Data for review:
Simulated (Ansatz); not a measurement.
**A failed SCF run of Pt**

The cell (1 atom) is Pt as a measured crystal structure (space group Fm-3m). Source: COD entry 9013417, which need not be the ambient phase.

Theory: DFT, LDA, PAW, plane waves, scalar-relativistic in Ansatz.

Assignment: Would you please repeat all the entries exactly as written?

Problem solution:
Simulated (Ansatz); not a measurement.
**A failed SCF run of Pt**

The cell (1 atom) is Pt as a measured crystal structure (space group Fm-3m). Source: COD entry 9013417, which need not be the ambient phase.

Theory: DFT, LDA, PAW, plane waves, scalar-relativistic in Ansatz.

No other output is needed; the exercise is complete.